EXERCISE DATA |
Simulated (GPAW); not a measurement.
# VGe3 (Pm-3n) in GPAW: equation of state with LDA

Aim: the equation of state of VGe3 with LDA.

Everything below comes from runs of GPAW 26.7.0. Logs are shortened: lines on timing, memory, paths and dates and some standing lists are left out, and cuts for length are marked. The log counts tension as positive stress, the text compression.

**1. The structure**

WORK TASK | Could you retype every record above exactly as given?

WRITTEN ANSWER |
Simulated (GPAW); not a measurement.
# VGe3 (Pm-3n) in GPAW: equation of state with LDA

Aim: the equation of state of VGe3 with LDA.

Everything below comes from runs of GPAW 26.7.0. Logs are shortened: lines on timing, memory, paths and dates and some standing lists are left out, and cuts for length are marked. The log counts tension as positive stress, the text compression.

**1. The structure**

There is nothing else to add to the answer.